__REQUIREMENT__. Repeat exactly the lines from the first line of the records through the line containing "Defect states can", and nothing more.

__RECORDS SHOWN__.
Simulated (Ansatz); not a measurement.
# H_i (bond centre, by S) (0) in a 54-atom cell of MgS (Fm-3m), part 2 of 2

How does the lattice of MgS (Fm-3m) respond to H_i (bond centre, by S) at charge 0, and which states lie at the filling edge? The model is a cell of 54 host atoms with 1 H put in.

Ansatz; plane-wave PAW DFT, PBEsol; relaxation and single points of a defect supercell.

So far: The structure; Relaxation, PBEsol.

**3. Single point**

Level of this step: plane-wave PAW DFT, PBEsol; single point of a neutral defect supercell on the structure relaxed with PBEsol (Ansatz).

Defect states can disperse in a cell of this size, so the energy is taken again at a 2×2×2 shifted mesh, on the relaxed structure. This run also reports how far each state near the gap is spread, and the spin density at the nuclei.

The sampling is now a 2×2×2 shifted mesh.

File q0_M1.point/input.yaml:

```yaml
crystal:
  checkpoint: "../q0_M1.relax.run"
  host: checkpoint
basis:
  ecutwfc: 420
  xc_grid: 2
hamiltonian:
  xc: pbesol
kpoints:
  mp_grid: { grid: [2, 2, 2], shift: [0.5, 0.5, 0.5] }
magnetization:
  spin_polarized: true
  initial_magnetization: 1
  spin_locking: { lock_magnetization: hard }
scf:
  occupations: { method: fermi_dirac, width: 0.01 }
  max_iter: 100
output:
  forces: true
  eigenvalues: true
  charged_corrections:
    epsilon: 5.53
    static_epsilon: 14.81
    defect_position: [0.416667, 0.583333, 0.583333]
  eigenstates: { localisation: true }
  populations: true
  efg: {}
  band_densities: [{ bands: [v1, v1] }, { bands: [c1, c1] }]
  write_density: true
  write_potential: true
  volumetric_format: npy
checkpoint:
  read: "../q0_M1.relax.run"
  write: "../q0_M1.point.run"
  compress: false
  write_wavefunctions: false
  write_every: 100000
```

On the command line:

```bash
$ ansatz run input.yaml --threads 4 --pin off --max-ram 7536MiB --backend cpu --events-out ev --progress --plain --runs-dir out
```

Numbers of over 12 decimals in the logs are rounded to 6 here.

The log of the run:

__ANSWER AREA__.
Simulated (Ansatz); not a measurement.
# H_i (bond centre, by S) (0) in a 54-atom cell of MgS (Fm-3m), part 2 of 2

How does the lattice of MgS (Fm-3m) respond to H_i (bond centre, by S) at charge 0, and which states lie at the filling edge? The model is a cell of 54 host atoms with 1 H put in.

Ansatz; plane-wave PAW DFT, PBEsol; relaxation and single points of a defect supercell.

So far: The structure; Relaxation, PBEsol.

**3. Single point**

Level of this step: plane-wave PAW DFT, PBEsol; single point of a neutral defect supercell on the structure relaxed with PBEsol (Ansatz).

Defect states can disperse in a cell of this size, so the energy is taken again at a 2×2×2 shifted mesh, on the relaxed structure. This run also reports how far each state near the gap is spread, and the spin density at the nuclei.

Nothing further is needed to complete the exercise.